• **DATA**
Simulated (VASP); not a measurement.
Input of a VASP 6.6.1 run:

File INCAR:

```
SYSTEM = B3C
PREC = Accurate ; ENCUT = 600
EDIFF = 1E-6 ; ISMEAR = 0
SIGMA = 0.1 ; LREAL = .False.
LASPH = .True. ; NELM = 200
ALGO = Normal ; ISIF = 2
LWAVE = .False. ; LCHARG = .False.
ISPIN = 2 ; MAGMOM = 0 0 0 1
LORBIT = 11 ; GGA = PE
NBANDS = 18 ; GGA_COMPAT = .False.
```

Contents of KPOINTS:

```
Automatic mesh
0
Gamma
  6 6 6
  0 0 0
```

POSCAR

• **WORK INSTRUCTION**
Would you copy the entire listing exactly, missing nothing?

• **WRITTEN RESPONSE**
Simulated (VASP); not a measurement.
Input of a VASP 6.6.1 run:

File INCAR:

```
SYSTEM = B3C
PREC = Accurate ; ENCUT = 600
EDIFF = 1E-6 ; ISMEAR = 0
SIGMA = 0.1 ; LREAL = .False.
LASPH = .True. ; NELM = 200
ALGO = Normal ; ISIF = 2
LWAVE = .False. ; LCHARG = .False.
ISPIN = 2 ; MAGMOM = 0 0 0 1
LORBIT = 11 ; GGA = PE
NBANDS = 18 ; GGA_COMPAT = .False.
```

Contents of KPOINTS:

```
Automatic mesh
0
Gamma
  6 6 6
  0 0 0
```

POSCAR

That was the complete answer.